================================

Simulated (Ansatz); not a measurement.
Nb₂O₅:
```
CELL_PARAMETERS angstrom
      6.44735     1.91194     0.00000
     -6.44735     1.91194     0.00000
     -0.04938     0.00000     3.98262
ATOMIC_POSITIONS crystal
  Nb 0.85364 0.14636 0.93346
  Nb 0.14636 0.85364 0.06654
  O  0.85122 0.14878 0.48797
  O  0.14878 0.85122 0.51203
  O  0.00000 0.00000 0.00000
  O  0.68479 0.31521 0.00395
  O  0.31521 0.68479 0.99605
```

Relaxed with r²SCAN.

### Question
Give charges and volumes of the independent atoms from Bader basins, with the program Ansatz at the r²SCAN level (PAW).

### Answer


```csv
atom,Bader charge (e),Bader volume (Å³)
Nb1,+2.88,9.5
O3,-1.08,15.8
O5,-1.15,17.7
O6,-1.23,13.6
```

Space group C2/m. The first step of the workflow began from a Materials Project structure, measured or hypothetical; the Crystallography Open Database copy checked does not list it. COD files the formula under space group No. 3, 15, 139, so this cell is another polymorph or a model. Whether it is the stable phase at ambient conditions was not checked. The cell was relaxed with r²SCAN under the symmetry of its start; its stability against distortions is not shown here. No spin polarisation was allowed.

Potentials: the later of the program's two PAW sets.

================================

Look above for the line with "Give charges and" and the line with "Space group C2/m."; transcribe both and all lines in between, exactly, and nothing else.

Give charges and volumes of the independent atoms from Bader basins, with the program Ansatz at the r²SCAN level (PAW).

### Answer


```csv
atom,Bader charge (e),Bader volume (Å³)
Nb1,+2.88,9.5
O3,-1.08,15.8
O5,-1.15,17.7
O6,-1.23,13.6
```

Space group C2/m. The first step of the workflow began from a Materials Project structure, measured or hypothetical; the Crystallography Open Database copy checked does not list it. COD files the formula under space group No. 3, 15, 139, so this cell is another polymorph or a model. Whether it is the stable phase at ambient conditions was not checked. The cell was relaxed with r²SCAN under the symmetry of its start; its stability against distortions is not shown here. No spin polarisation was allowed.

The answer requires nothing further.